» Activity: Here the job is to return only the lines of the material, exactly, from the first one to the line with "field 0.001 a.u.**".

» Supplied entries:
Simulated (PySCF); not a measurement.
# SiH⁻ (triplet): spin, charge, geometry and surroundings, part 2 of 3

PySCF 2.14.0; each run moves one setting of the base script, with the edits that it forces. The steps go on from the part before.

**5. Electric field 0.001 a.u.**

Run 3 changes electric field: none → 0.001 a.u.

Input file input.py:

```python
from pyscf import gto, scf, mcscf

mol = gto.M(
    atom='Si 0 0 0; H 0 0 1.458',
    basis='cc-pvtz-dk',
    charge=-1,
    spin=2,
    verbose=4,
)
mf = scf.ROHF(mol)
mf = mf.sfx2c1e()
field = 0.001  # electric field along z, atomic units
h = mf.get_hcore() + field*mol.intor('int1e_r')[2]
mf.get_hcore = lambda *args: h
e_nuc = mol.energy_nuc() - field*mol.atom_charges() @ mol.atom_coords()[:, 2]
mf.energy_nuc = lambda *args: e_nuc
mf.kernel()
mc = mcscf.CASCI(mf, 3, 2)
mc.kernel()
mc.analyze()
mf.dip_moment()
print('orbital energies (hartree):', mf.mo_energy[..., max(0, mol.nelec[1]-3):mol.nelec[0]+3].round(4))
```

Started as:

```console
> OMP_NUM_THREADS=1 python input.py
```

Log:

» Your solution:
Simulated (PySCF); not a measurement.
# SiH⁻ (triplet): spin, charge, geometry and surroundings, part 2 of 3

PySCF 2.14.0; each run moves one setting of the base script, with the edits that it forces. The steps go on from the part before.

**5. Electric field 0.001 a.u.**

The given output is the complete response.